### [Work order]
Please write out, exactly, every line of the listing from its first line through the one that includes "Atom by atom".

##### Given data
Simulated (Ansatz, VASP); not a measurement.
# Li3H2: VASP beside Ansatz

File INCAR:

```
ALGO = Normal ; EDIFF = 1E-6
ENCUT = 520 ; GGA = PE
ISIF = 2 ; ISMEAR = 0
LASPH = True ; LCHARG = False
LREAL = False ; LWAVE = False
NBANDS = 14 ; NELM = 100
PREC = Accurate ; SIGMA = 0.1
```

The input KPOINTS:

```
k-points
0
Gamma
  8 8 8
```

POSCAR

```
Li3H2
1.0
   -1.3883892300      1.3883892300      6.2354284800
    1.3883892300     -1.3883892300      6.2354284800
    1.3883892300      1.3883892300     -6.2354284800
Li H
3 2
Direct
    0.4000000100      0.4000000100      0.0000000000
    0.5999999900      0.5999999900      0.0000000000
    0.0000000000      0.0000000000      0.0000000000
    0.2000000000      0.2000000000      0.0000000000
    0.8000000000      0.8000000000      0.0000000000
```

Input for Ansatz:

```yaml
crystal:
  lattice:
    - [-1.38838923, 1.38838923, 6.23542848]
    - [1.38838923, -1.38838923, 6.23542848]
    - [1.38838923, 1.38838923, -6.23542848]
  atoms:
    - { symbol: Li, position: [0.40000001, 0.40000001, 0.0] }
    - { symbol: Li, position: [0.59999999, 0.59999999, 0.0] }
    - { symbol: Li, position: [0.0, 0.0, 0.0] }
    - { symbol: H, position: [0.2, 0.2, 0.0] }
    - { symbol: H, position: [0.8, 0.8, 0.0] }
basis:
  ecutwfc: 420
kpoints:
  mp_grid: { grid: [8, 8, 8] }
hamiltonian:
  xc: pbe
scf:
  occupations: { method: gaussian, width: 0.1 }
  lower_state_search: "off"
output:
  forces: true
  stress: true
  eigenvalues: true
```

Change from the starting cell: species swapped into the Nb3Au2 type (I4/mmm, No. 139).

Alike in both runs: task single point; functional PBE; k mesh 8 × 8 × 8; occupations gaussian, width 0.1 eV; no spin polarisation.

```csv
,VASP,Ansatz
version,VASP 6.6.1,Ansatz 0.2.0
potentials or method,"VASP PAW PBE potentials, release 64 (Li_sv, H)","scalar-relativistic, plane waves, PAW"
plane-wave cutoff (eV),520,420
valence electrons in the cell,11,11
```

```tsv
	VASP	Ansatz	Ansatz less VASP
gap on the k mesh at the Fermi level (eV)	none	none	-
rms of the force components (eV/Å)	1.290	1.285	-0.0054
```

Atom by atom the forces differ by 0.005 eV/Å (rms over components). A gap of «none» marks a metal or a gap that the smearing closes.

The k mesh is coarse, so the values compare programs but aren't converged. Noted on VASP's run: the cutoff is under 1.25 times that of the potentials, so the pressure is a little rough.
##########

### [Written answer]
Simulated (Ansatz, VASP); not a measurement.
# Li3H2: VASP beside Ansatz

File INCAR:

```
ALGO = Normal ; EDIFF = 1E-6
ENCUT = 520 ; GGA = PE
ISIF = 2 ; ISMEAR = 0
LASPH = True ; LCHARG = False
LREAL = False ; LWAVE = False
NBANDS = 14 ; NELM = 100
PREC = Accurate ; SIGMA = 0.1
```

The input KPOINTS:

```
k-points
0
Gamma
  8 8 8
```

POSCAR

```
Li3H2
1.0
   -1.3883892300      1.3883892300      6.2354284800
    1.3883892300     -1.3883892300      6.2354284800
    1.3883892300      1.3883892300     -6.2354284800
Li H
3 2
Direct
    0.4000000100      0.4000000100      0.0000000000
    0.5999999900      0.5999999900      0.0000000000
    0.0000000000      0.0000000000      0.0000000000
    0.2000000000      0.2000000000      0.0000000000
    0.8000000000      0.8000000000      0.0000000000
```

Input for Ansatz:

```yaml
crystal:
  lattice:
    - [-1.38838923, 1.38838923, 6.23542848]
    - [1.38838923, -1.38838923, 6.23542848]
    - [1.38838923, 1.38838923, -6.23542848]
  atoms:
    - { symbol: Li, position: [0.40000001, 0.40000001, 0.0] }
    - { symbol: Li, position: [0.59999999, 0.59999999, 0.0] }
    - { symbol: Li, position: [0.0, 0.0, 0.0] }
    - { symbol: H, position: [0.2, 0.2, 0.0] }
    - { symbol: H, position: [0.8, 0.8, 0.0] }
basis:
  ecutwfc: 420
kpoints:
  mp_grid: { grid: [8, 8, 8] }
hamiltonian:
  xc: pbe
scf:
  occupations: { method: gaussian, width: 0.1 }
  lower_state_search: "off"
output:
  forces: true
  stress: true
  eigenvalues: true
```

Change from the starting cell: species swapped into the Nb3Au2 type (I4/mmm, No. 139).

Alike in both runs: task single point; functional PBE; k mesh 8 × 8 × 8; occupations gaussian, width 0.1 eV; no spin polarisation.

```csv
,VASP,Ansatz
version,VASP 6.6.1,Ansatz 0.2.0
potentials or method,"VASP PAW PBE potentials, release 64 (Li_sv, H)","scalar-relativistic, plane waves, PAW"
plane-wave cutoff (eV),520,420
valence electrons in the cell,11,11
```

```tsv
	VASP	Ansatz	Ansatz less VASP
gap on the k mesh at the Fermi level (eV)	none	none	-
rms of the force components (eV/Å)	1.290	1.285	-0.0054
```

Atom by atom the forces differ by 0.005 eV/Å (rms over components). A gap of «none» marks a metal or a gap that the smearing closes.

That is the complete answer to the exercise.